◆ WORK TASK
Return the opening lines of the material, word for word. End with the line that contains "Choose a law, fit".

◆ DATASET ENTRIES
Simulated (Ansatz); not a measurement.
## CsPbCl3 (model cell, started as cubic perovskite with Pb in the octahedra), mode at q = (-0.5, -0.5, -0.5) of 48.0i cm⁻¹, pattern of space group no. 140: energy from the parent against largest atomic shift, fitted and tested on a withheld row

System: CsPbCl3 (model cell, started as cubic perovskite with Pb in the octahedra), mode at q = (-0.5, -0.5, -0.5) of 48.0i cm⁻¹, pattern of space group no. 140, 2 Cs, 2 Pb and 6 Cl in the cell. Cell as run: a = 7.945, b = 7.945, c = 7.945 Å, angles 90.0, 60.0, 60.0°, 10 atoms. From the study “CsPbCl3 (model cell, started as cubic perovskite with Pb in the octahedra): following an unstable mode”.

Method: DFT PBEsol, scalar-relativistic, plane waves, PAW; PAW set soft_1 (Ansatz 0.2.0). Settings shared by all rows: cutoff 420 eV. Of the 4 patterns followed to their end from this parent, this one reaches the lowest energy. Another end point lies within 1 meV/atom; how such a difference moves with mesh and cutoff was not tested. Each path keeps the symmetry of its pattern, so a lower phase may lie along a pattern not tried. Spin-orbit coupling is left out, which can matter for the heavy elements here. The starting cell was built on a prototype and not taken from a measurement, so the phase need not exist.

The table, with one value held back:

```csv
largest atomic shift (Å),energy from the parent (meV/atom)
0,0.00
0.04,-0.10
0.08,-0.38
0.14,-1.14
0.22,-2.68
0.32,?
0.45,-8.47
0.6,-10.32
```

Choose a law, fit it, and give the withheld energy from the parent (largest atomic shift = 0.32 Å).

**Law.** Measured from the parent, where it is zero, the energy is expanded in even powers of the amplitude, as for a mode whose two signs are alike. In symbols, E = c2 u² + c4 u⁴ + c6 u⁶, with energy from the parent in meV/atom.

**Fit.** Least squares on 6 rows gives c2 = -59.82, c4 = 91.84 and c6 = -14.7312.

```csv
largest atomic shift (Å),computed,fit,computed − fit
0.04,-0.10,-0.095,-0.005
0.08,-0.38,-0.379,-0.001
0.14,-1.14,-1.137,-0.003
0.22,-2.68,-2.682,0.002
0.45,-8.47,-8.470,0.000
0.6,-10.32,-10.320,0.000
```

◆ YOUR SOLUTION
Simulated (Ansatz); not a measurement.
## CsPbCl3 (model cell, started as cubic perovskite with Pb in the octahedra), mode at q = (-0.5, -0.5, -0.5) of 48.0i cm⁻¹, pattern of space group no. 140: energy from the parent against largest atomic shift, fitted and tested on a withheld row

System: CsPbCl3 (model cell, started as cubic perovskite with Pb in the octahedra), mode at q = (-0.5, -0.5, -0.5) of 48.0i cm⁻¹, pattern of space group no. 140, 2 Cs, 2 Pb and 6 Cl in the cell. Cell as run: a = 7.945, b = 7.945, c = 7.945 Å, angles 90.0, 60.0, 60.0°, 10 atoms. From the study “CsPbCl3 (model cell, started as cubic perovskite with Pb in the octahedra): following an unstable mode”.

Method: DFT PBEsol, scalar-relativistic, plane waves, PAW; PAW set soft_1 (Ansatz 0.2.0). Settings shared by all rows: cutoff 420 eV. Of the 4 patterns followed to their end from this parent, this one reaches the lowest energy. Another end point lies within 1 meV/atom; how such a difference moves with mesh and cutoff was not tested. Each path keeps the symmetry of its pattern, so a lower phase may lie along a pattern not tried. Spin-orbit coupling is left out, which can matter for the heavy elements here. The starting cell was built on a prototype and not taken from a measurement, so the phase need not exist.

The table, with one value held back:

```csv
largest atomic shift (Å),energy from the parent (meV/atom)
0,0.00
0.04,-0.10
0.08,-0.38
0.14,-1.14
0.22,-2.68
0.32,?
0.45,-8.47
0.6,-10.32
```

Choose a law, fit it, and give the withheld energy from the parent (largest atomic shift = 0.32 Å).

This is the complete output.